Activity => Word for word, transcribe every line below.

◆ ◆ ◆ ◆ ◆ ◆ ◆

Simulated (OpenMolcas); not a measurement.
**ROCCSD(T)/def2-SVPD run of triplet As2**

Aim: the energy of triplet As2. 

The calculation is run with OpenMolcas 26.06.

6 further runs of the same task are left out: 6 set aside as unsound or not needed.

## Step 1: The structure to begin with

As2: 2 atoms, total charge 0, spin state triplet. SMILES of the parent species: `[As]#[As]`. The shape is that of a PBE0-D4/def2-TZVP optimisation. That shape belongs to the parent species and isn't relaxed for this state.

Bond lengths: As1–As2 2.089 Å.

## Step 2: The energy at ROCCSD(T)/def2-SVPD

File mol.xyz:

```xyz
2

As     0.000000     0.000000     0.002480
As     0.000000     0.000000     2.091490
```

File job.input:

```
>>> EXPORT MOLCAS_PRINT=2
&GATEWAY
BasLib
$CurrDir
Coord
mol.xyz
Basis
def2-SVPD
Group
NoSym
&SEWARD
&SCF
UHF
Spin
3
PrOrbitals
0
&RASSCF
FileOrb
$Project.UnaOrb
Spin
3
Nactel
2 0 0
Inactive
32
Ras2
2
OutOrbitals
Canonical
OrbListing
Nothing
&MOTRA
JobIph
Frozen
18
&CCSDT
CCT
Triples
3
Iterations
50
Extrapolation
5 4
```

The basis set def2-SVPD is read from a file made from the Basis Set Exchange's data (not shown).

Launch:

◆ ◆ ◆ ◆ ◆ ◆ ◆

Task answer =>
Simulated (OpenMolcas); not a measurement.
**ROCCSD(T)/def2-SVPD run of triplet As2**

Aim: the energy of triplet As2. 

The calculation is run with OpenMolcas 26.06.

6 further runs of the same task are left out: 6 set aside as unsound or not needed.

## Step 1: The structure to begin with

As2: 2 atoms, total charge 0, spin state triplet. SMILES of the parent species: `[As]#[As]`. The shape is that of a PBE0-D4/def2-TZVP optimisation. That shape belongs to the parent species and isn't relaxed for this state.

Bond lengths: As1–As2 2.089 Å.

## Step 2: The energy at ROCCSD(T)/def2-SVPD

File mol.xyz:

```xyz
2

As     0.000000     0.000000     0.002480
As     0.000000     0.000000     2.091490
```

File job.input:

```
>>> EXPORT MOLCAS_PRINT=2
&GATEWAY
BasLib
$CurrDir
Coord
mol.xyz
Basis
def2-SVPD
Group
NoSym
&SEWARD
&SCF
UHF
Spin
3
PrOrbitals
0
&RASSCF
FileOrb
$Project.UnaOrb
Spin
3
Nactel
2 0 0
Inactive
32
Ras2
2
OutOrbitals
Canonical
OrbListing
Nothing
&MOTRA
JobIph
Frozen
18
&CCSDT
CCT
Triples
3
Iterations
50
Extrapolation
5 4
```

The basis set def2-SVPD is read from a file made from the Basis Set Exchange's data (not shown).

Launch:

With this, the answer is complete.